= Given data =
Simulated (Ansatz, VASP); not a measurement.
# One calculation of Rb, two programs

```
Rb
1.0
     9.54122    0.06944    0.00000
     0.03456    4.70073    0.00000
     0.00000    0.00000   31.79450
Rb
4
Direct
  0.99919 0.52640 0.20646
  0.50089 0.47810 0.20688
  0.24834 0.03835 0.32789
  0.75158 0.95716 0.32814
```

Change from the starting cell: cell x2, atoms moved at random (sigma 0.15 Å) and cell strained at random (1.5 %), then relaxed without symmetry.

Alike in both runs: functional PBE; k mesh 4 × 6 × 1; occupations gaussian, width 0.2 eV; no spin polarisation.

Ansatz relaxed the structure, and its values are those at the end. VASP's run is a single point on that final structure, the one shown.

= Brief =
Reproduce the material above, every line of it, exactly.

= Task response =
Simulated (Ansatz, VASP); not a measurement.
# One calculation of Rb, two programs

```
Rb
1.0
     9.54122    0.06944    0.00000
     0.03456    4.70073    0.00000
     0.00000    0.00000   31.79450
Rb
4
Direct
  0.99919 0.52640 0.20646
  0.50089 0.47810 0.20688
  0.24834 0.03835 0.32789
  0.75158 0.95716 0.32814
```

Change from the starting cell: cell x2, atoms moved at random (sigma 0.15 Å) and cell strained at random (1.5 %), then relaxed without symmetry.

Alike in both runs: functional PBE; k mesh 4 × 6 × 1; occupations gaussian, width 0.2 eV; no spin polarisation.

Ansatz relaxed the structure, and its values are those at the end. VASP's run is a single point on that final structure, the one shown.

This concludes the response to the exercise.